» Activity: Please start at the first line of the records beneath and quote each line exactly, ending with the line containing "- Spin: not polarised".

» Extracted material:
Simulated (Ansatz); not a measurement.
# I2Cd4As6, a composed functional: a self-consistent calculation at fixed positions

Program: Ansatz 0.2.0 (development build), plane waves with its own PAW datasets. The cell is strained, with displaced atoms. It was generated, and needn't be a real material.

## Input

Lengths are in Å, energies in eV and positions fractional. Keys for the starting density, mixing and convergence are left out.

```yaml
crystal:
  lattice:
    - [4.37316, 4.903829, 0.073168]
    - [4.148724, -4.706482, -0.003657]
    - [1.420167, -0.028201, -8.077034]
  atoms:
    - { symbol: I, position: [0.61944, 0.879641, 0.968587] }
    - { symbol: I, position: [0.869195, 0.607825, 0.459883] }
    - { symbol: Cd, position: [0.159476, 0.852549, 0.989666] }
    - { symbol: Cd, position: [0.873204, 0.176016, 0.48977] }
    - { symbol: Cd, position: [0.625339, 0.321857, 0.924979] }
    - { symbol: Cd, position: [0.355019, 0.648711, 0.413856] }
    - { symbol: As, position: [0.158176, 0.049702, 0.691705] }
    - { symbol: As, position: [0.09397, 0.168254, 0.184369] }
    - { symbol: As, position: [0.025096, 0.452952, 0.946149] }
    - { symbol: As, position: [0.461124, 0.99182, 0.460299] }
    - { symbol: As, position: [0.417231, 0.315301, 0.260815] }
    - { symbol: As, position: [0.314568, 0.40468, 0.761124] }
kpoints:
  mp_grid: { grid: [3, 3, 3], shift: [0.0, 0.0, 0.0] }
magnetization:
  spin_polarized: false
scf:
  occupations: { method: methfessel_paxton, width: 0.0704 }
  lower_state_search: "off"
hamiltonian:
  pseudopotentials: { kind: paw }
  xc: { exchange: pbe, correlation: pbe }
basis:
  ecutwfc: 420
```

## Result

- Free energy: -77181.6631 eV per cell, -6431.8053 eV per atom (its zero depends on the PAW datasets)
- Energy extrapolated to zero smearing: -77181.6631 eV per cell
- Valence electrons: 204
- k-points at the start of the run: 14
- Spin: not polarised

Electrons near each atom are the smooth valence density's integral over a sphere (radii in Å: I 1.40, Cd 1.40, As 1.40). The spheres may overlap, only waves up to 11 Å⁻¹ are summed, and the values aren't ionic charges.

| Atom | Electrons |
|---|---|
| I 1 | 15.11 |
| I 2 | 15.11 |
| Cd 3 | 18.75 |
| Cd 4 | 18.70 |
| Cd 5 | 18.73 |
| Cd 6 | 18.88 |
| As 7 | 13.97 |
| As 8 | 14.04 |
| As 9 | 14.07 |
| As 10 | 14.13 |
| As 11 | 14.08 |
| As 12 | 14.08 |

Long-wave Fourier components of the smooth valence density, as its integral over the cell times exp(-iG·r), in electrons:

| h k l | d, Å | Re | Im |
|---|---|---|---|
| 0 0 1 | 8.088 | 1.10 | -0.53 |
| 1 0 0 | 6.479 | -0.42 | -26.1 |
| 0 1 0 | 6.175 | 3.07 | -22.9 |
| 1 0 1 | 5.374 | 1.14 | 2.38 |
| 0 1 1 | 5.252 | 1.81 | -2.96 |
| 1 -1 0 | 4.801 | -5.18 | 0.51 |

» Written reply:
Simulated (Ansatz); not a measurement.
# I2Cd4As6, a composed functional: a self-consistent calculation at fixed positions

Program: Ansatz 0.2.0 (development build), plane waves with its own PAW datasets. The cell is strained, with displaced atoms. It was generated, and needn't be a real material.

## Input

Lengths are in Å, energies in eV and positions fractional. Keys for the starting density, mixing and convergence are left out.

```yaml
crystal:
  lattice:
    - [4.37316, 4.903829, 0.073168]
    - [4.148724, -4.706482, -0.003657]
    - [1.420167, -0.028201, -8.077034]
  atoms:
    - { symbol: I, position: [0.61944, 0.879641, 0.968587] }
    - { symbol: I, position: [0.869195, 0.607825, 0.459883] }
    - { symbol: Cd, position: [0.159476, 0.852549, 0.989666] }
    - { symbol: Cd, position: [0.873204, 0.176016, 0.48977] }
    - { symbol: Cd, position: [0.625339, 0.321857, 0.924979] }
    - { symbol: Cd, position: [0.355019, 0.648711, 0.413856] }
    - { symbol: As, position: [0.158176, 0.049702, 0.691705] }
    - { symbol: As, position: [0.09397, 0.168254, 0.184369] }
    - { symbol: As, position: [0.025096, 0.452952, 0.946149] }
    - { symbol: As, position: [0.461124, 0.99182, 0.460299] }
    - { symbol: As, position: [0.417231, 0.315301, 0.260815] }
    - { symbol: As, position: [0.314568, 0.40468, 0.761124] }
kpoints:
  mp_grid: { grid: [3, 3, 3], shift: [0.0, 0.0, 0.0] }
magnetization:
  spin_polarized: false
scf:
  occupations: { method: methfessel_paxton, width: 0.0704 }
  lower_state_search: "off"
hamiltonian:
  pseudopotentials: { kind: paw }
  xc: { exchange: pbe, correlation: pbe }
basis:
  ecutwfc: 420
```

## Result

- Free energy: -77181.6631 eV per cell, -6431.8053 eV per atom (its zero depends on the PAW datasets)
- Energy extrapolated to zero smearing: -77181.6631 eV per cell
- Valence electrons: 204
- k-points at the start of the run: 14
- Spin: not polarised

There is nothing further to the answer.